─── DATASET EXCERPTS ───

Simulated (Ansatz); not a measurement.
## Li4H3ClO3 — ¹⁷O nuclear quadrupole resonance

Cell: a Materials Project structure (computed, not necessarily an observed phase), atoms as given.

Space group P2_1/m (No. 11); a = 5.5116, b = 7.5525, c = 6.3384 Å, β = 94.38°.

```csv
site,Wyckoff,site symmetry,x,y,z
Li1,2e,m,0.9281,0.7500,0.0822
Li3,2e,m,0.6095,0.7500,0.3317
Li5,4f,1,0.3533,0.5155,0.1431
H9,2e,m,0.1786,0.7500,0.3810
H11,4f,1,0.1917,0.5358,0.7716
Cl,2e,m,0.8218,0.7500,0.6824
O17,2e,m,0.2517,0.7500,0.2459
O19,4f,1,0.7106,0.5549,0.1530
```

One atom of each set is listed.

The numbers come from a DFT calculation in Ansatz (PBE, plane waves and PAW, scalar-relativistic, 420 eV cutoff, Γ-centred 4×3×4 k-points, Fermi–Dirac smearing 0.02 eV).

───

▶ WORK REQUEST
Starting with the first line of the entries and ending with the line that has "One atom of each set is listed.", copy each line exactly and add nothing.

▶ SOLUTION
Simulated (Ansatz); not a measurement.
## Li4H3ClO3 — ¹⁷O nuclear quadrupole resonance

Cell: a Materials Project structure (computed, not necessarily an observed phase), atoms as given.

Space group P2_1/m (No. 11); a = 5.5116, b = 7.5525, c = 6.3384 Å, β = 94.38°.

```csv
site,Wyckoff,site symmetry,x,y,z
Li1,2e,m,0.9281,0.7500,0.0822
Li3,2e,m,0.6095,0.7500,0.3317
Li5,4f,1,0.3533,0.5155,0.1431
H9,2e,m,0.1786,0.7500,0.3810
H11,4f,1,0.1917,0.5358,0.7716
Cl,2e,m,0.8218,0.7500,0.6824
O17,2e,m,0.2517,0.7500,0.2459
O19,4f,1,0.7106,0.5549,0.1530
```

One atom of each set is listed.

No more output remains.